* _EXERCISE_:
For the listing that follows, give again exactly the lines from the one with "### Step 1. The molecule as given" to the one with "### Step 2.", including both.

* _EXERCISE DATA_:
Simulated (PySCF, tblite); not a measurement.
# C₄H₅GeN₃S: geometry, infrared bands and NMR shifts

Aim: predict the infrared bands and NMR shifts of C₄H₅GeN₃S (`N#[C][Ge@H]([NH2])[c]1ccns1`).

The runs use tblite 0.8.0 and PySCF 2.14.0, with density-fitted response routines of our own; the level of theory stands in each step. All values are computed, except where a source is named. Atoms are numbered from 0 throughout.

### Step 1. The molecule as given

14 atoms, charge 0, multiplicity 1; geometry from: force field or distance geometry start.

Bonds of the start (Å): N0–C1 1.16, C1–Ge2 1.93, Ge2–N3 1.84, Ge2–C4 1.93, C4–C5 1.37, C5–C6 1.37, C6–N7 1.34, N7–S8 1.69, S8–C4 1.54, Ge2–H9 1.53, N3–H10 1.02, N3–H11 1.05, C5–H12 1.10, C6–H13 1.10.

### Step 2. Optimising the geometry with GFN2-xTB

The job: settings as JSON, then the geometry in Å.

* _EXERCISE RESULT_:
### Step 1. The molecule as given

14 atoms, charge 0, multiplicity 1; geometry from: force field or distance geometry start.

Bonds of the start (Å): N0–C1 1.16, C1–Ge2 1.93, Ge2–N3 1.84, Ge2–C4 1.93, C4–C5 1.37, C5–C6 1.37, C6–N7 1.34, N7–S8 1.69, S8–C4 1.54, Ge2–H9 1.53, N3–H10 1.02, N3–H11 1.05, C5–H12 1.10, C6–H13 1.10.

### Step 2. Optimising the geometry with GFN2-xTB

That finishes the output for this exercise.